Could you print every record exactly as it stands?

• • • •
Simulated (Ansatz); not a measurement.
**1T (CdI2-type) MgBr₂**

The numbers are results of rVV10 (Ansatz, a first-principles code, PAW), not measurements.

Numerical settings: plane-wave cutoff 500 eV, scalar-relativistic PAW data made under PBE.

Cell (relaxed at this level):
• • • •

### WRITTEN ANSWER:
Simulated (Ansatz); not a measurement.
**1T (CdI2-type) MgBr₂**

The numbers are results of rVV10 (Ansatz, a first-principles code, PAW), not measurements.

Numerical settings: plane-wave cutoff 500 eV, scalar-relativistic PAW data made under PBE.

Cell (relaxed at this level):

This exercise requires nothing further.